** EXERCISE **
Retype, word for word, every line from the one holding "17.8 | -0.61 |" through the one holding "-0.75 | 2.24 |" in the entries below, both included, and only those lines.

** INFORMATION PROVIDED **
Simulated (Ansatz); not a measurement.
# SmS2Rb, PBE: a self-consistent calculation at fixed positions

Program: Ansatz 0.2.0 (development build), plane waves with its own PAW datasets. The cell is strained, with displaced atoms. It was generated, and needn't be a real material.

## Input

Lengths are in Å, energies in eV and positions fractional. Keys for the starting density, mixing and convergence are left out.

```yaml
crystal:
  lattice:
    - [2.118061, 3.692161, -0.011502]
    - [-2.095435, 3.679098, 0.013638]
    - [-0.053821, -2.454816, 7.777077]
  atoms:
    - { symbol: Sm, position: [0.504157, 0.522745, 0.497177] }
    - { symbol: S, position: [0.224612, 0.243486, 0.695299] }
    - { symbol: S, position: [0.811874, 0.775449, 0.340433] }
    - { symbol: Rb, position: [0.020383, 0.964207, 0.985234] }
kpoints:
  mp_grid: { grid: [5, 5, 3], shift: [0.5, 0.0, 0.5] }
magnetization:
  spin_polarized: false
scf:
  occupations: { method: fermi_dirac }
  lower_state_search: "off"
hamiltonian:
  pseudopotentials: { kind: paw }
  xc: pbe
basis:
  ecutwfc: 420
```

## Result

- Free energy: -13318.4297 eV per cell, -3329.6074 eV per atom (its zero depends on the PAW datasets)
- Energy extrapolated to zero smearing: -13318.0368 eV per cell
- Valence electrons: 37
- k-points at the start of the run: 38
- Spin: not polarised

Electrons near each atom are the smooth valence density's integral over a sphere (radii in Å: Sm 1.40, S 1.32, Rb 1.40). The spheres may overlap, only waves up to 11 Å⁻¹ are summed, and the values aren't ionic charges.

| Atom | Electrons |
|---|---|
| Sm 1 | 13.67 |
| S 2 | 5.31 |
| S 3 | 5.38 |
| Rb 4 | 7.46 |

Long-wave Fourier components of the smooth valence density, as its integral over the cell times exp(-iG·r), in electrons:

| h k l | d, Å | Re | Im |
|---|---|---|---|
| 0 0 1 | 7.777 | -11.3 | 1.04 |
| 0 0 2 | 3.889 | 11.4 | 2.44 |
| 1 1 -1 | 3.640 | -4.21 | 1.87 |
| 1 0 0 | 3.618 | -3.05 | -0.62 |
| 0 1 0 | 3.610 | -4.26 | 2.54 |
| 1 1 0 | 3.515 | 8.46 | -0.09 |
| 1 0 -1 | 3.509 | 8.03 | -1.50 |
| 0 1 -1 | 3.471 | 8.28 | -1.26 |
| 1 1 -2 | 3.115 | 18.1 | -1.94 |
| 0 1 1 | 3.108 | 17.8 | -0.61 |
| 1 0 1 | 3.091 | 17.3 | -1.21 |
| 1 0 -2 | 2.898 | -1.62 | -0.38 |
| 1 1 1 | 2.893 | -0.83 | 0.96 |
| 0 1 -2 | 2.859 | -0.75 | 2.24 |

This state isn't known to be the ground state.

** EXERCISE SOLUTION **
| 0 1 1 | 3.108 | 17.8 | -0.61 |
| 1 0 1 | 3.091 | 17.3 | -1.21 |
| 1 0 -2 | 2.898 | -1.62 | -0.38 |
| 1 1 1 | 2.893 | -0.83 | 0.96 |
| 0 1 -2 | 2.859 | -0.75 | 2.24 |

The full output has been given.